* Required action
All of the data below is to be output without alteration.

+ + +

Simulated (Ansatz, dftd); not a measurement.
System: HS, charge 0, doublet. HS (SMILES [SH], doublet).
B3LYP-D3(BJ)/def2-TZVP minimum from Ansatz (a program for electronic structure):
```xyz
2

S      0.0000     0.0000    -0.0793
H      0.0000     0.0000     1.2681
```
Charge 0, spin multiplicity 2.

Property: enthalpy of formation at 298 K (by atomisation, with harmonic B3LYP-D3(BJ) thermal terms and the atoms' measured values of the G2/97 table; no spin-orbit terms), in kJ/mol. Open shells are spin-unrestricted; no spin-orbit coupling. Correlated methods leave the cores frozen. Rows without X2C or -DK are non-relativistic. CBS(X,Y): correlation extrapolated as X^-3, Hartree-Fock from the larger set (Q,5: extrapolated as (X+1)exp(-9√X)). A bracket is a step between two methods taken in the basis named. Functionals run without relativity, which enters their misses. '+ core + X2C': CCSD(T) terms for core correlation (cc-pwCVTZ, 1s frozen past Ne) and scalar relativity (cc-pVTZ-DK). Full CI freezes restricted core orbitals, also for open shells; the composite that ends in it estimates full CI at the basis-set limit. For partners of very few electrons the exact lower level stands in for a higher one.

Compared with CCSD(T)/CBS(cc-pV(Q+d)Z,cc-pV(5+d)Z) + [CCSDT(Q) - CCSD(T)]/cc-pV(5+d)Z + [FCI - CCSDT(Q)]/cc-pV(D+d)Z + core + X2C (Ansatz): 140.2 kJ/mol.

+ + +

* Worked solution
Simulated (Ansatz, dftd); not a measurement.
System: HS, charge 0, doublet. HS (SMILES [SH], doublet).
B3LYP-D3(BJ)/def2-TZVP minimum from Ansatz (a program for electronic structure):
```xyz
2

S      0.0000     0.0000    -0.0793
H      0.0000     0.0000     1.2681
```
Charge 0, spin multiplicity 2.

Property: enthalpy of formation at 298 K (by atomisation, with harmonic B3LYP-D3(BJ) thermal terms and the atoms' measured values of the G2/97 table; no spin-orbit terms), in kJ/mol. Open shells are spin-unrestricted; no spin-orbit coupling. Correlated methods leave the cores frozen. Rows without X2C or -DK are non-relativistic. CBS(X,Y): correlation extrapolated as X^-3, Hartree-Fock from the larger set (Q,5: extrapolated as (X+1)exp(-9√X)). A bracket is a step between two methods taken in the basis named. Functionals run without relativity, which enters their misses. '+ core + X2C': CCSD(T) terms for core correlation (cc-pwCVTZ, 1s frozen past Ne) and scalar relativity (cc-pVTZ-DK). Full CI freezes restricted core orbitals, also for open shells; the composite that ends in it estimates full CI at the basis-set limit. For partners of very few electrons the exact lower level stands in for a higher one.

Compared with CCSD(T)/CBS(cc-pV(Q+d)Z,cc-pV(5+d)Z) + [CCSDT(Q) - CCSD(T)]/cc-pV(5+d)Z + [FCI - CCSDT(Q)]/cc-pV(D+d)Z + core + X2C (Ansatz): 140.2 kJ/mol.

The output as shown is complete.